■ **Task item**
Type out the records again, exactly as they are.

■ **Stored data**
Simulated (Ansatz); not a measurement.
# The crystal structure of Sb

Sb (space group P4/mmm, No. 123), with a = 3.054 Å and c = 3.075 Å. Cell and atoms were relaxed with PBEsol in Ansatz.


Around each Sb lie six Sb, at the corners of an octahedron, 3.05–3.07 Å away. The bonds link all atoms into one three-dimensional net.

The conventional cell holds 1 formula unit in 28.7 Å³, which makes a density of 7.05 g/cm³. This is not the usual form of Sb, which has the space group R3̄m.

■ **Solution**
Simulated (Ansatz); not a measurement.
# The crystal structure of Sb

Sb (space group P4/mmm, No. 123), with a = 3.054 Å and c = 3.075 Å. Cell and atoms were relaxed with PBEsol in Ansatz.


Around each Sb lie six Sb, at the corners of an octahedron, 3.05–3.07 Å away. The bonds link all atoms into one three-dimensional net.

The conventional cell holds 1 formula unit in 28.7 Å³, which makes a density of 7.05 g/cm³. This is not the usual form of Sb, which has the space group R3̄m.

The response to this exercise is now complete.